╭─ RAW DATA

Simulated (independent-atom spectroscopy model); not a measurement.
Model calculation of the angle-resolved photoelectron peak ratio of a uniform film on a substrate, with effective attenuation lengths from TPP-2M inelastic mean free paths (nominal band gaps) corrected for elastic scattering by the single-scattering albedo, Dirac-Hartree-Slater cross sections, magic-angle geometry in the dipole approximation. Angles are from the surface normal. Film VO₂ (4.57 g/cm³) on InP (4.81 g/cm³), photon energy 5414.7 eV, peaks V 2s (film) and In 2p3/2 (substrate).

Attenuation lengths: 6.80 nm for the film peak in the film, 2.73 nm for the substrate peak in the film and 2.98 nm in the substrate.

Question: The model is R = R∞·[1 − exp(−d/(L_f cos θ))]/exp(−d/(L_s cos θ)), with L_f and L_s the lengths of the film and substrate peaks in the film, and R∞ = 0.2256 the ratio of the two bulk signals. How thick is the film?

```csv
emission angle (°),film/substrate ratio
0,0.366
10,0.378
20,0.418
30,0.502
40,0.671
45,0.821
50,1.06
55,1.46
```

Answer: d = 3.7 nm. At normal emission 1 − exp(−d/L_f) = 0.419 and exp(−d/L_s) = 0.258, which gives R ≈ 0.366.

╰─

ACTIVITY>
The full material has to be written out again exactly as shown.

WRITTEN SOLUTION>
Simulated (independent-atom spectroscopy model); not a measurement.
Model calculation of the angle-resolved photoelectron peak ratio of a uniform film on a substrate, with effective attenuation lengths from TPP-2M inelastic mean free paths (nominal band gaps) corrected for elastic scattering by the single-scattering albedo, Dirac-Hartree-Slater cross sections, magic-angle geometry in the dipole approximation. Angles are from the surface normal. Film VO₂ (4.57 g/cm³) on InP (4.81 g/cm³), photon energy 5414.7 eV, peaks V 2s (film) and In 2p3/2 (substrate).

Attenuation lengths: 6.80 nm for the film peak in the film, 2.73 nm for the substrate peak in the film and 2.98 nm in the substrate.

Question: The model is R = R∞·[1 − exp(−d/(L_f cos θ))]/exp(−d/(L_s cos θ)), with L_f and L_s the lengths of the film and substrate peaks in the film, and R∞ = 0.2256 the ratio of the two bulk signals. How thick is the film?

```csv
emission angle (°),film/substrate ratio
0,0.366
10,0.378
20,0.418
30,0.502
40,0.671
45,0.821
50,1.06
55,1.46
```

Answer: d = 3.7 nm. At normal emission 1 − exp(−d/L_f) = 0.419 and exp(−d/L_s) = 0.258, which gives R ≈ 0.366.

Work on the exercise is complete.